Work item: Exactly the lines from the opening of the records through the line containing "state and bands**" should be copied, with both included.

________________

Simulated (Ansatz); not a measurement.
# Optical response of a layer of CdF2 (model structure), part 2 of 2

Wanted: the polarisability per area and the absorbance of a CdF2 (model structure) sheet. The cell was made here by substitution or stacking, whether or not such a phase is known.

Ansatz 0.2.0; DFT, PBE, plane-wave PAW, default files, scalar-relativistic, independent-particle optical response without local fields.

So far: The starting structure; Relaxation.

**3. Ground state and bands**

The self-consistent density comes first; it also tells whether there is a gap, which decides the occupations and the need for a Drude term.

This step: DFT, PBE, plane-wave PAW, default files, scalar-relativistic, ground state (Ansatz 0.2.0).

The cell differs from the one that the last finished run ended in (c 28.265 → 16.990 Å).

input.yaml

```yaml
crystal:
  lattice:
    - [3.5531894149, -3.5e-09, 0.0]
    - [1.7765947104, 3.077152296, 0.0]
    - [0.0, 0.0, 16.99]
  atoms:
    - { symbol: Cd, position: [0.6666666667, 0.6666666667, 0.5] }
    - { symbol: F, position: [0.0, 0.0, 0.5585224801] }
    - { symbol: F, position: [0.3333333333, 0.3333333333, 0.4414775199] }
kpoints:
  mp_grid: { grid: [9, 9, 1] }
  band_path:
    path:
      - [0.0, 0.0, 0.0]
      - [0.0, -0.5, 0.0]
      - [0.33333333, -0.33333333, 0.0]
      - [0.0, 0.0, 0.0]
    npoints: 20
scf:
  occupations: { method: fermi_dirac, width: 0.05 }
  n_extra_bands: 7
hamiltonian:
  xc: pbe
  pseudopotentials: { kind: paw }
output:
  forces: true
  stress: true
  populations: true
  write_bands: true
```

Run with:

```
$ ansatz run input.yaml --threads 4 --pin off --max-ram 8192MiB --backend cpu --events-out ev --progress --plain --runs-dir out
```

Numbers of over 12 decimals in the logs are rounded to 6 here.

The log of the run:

________________

Worked solution:
Simulated (Ansatz); not a measurement.
# Optical response of a layer of CdF2 (model structure), part 2 of 2

Wanted: the polarisability per area and the absorbance of a CdF2 (model structure) sheet. The cell was made here by substitution or stacking, whether or not such a phase is known.

Ansatz 0.2.0; DFT, PBE, plane-wave PAW, default files, scalar-relativistic, independent-particle optical response without local fields.

So far: The starting structure; Relaxation.

**3. Ground state and bands**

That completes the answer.